■ TASK ITEM ■
Reproduce only what lies between the first line of the material below and the line containing "of the self-energy**", with both of those lines included and every line kept exact.

■ RECORDS SUPPLIED ■
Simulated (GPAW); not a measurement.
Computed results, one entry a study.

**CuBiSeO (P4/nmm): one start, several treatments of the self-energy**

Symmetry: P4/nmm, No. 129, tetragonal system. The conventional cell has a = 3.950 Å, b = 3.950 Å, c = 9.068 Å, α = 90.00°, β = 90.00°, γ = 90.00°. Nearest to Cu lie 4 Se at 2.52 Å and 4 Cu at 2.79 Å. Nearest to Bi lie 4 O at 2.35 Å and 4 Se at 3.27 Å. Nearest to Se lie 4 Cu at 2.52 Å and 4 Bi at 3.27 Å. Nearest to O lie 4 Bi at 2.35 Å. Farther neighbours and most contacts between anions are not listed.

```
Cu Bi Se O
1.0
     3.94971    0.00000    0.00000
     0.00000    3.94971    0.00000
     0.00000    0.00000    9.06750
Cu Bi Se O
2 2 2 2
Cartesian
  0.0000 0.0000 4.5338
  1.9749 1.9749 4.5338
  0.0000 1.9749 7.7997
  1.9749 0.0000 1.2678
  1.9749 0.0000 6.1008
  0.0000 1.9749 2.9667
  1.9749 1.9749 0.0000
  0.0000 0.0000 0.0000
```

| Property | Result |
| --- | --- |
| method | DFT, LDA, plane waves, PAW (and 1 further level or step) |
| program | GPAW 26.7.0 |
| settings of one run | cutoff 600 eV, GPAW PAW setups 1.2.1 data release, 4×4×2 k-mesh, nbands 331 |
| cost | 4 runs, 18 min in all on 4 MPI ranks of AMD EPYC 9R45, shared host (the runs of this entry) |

■ EXERCISE OUTPUT ■
Simulated (GPAW); not a measurement.
Computed results, one entry a study.

**CuBiSeO (P4/nmm): one start, several treatments of the self-energy**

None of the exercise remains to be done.